━━━ Given entries

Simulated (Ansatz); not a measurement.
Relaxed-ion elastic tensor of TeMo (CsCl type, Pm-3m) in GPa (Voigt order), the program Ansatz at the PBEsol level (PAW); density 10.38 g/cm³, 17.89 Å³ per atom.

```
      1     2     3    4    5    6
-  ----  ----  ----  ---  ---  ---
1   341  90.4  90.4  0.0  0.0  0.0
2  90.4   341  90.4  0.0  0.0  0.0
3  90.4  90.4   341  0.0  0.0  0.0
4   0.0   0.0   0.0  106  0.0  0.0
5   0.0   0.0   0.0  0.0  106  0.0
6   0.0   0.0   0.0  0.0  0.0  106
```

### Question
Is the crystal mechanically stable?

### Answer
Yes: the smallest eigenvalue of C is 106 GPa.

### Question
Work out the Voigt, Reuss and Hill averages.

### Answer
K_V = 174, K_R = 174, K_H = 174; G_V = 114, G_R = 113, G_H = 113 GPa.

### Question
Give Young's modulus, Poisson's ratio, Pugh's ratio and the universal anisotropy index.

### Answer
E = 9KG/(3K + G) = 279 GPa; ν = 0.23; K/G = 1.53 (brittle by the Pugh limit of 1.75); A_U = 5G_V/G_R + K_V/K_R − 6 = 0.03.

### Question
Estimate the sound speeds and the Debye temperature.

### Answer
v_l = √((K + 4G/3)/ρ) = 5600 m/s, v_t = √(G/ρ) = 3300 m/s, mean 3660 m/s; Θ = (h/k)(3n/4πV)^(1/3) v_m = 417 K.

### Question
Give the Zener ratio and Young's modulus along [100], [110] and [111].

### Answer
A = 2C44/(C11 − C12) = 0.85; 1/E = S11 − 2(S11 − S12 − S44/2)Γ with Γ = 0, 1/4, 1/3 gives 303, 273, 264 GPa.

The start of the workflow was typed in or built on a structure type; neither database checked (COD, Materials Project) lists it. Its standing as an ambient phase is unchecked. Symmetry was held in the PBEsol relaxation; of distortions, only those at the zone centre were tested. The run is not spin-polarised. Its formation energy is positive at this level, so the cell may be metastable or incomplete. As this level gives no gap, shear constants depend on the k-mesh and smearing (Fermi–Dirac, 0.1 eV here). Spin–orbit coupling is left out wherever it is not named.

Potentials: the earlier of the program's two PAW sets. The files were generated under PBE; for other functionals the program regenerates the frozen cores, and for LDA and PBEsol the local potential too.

━━━━━━

From the records above, print exactly the lines that run from the line with "A = 2C44/(C11" to the line with "The start of", inclusive.

**Response area:**
A = 2C44/(C11 − C12) = 0.85; 1/E = S11 − 2(S11 − S12 − S44/2)Γ with Γ = 0, 1/4, 1/3 gives 303, 273, 264 GPa.

The start of the workflow was typed in or built on a structure type; neither database checked (COD, Materials Project) lists it. Its standing as an ambient phase is unchecked. Symmetry was held in the PBEsol relaxation; of distortions, only those at the zone centre were tested. The run is not spin-polarised. Its formation energy is positive at this level, so the cell may be metastable or incomplete. As this level gives no gap, shear constants depend on the k-mesh and smearing (Fermi–Dirac, 0.1 eV here). Spin–orbit coupling is left out wherever it is not named.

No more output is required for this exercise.